▶ [Dataset extract]:
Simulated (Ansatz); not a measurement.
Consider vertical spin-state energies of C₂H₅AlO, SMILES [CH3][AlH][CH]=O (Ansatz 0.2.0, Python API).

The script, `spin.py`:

▶ [Assignment]:
The exact wording of every entry above should be written out again.

▶ [Response area]:
Simulated (Ansatz); not a measurement.
Consider vertical spin-state energies of C₂H₅AlO, SMILES [CH3][AlH][CH]=O (Ansatz 0.2.0, Python API).

The script, `spin.py`:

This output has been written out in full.